Return the data below, unchanged.

——————————
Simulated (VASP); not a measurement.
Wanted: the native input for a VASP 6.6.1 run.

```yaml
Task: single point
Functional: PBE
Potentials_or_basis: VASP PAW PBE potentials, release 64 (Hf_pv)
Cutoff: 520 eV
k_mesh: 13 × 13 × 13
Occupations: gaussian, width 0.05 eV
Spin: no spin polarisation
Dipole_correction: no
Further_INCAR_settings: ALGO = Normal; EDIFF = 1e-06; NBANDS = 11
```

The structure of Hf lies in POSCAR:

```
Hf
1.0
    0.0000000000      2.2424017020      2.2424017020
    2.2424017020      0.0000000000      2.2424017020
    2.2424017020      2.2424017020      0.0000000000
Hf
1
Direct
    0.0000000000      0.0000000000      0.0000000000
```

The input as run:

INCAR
——————————

> **YOUR RESPONSE**:
Simulated (VASP); not a measurement.
Wanted: the native input for a VASP 6.6.1 run.

```yaml
Task: single point
Functional: PBE
Potentials_or_basis: VASP PAW PBE potentials, release 64 (Hf_pv)
Cutoff: 520 eV
k_mesh: 13 × 13 × 13
Occupations: gaussian, width 0.05 eV
Spin: no spin polarisation
Dipole_correction: no
Further_INCAR_settings: ALGO = Normal; EDIFF = 1e-06; NBANDS = 11
```

The structure of Hf lies in POSCAR:

```
Hf
1.0
    0.0000000000      2.2424017020      2.2424017020
    2.2424017020      0.0000000000      2.2424017020
    2.2424017020      2.2424017020      0.0000000000
Hf
1
Direct
    0.0000000000      0.0000000000      0.0000000000
```

The input as run:

INCAR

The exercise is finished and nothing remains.